> [Provided information]
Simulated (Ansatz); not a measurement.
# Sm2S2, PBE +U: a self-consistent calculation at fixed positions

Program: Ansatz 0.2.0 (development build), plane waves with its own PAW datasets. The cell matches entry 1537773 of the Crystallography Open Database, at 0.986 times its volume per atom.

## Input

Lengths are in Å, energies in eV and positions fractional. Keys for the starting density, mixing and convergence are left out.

> [Task item]
Output all preceding records character for character.

> [Response]
Simulated (Ansatz); not a measurement.
# Sm2S2, PBE +U: a self-consistent calculation at fixed positions

Program: Ansatz 0.2.0 (development build), plane waves with its own PAW datasets. The cell matches entry 1537773 of the Crystallography Open Database, at 0.986 times its volume per atom.

## Input

Lengths are in Å, energies in eV and positions fractional. Keys for the starting density, mixing and convergence are left out.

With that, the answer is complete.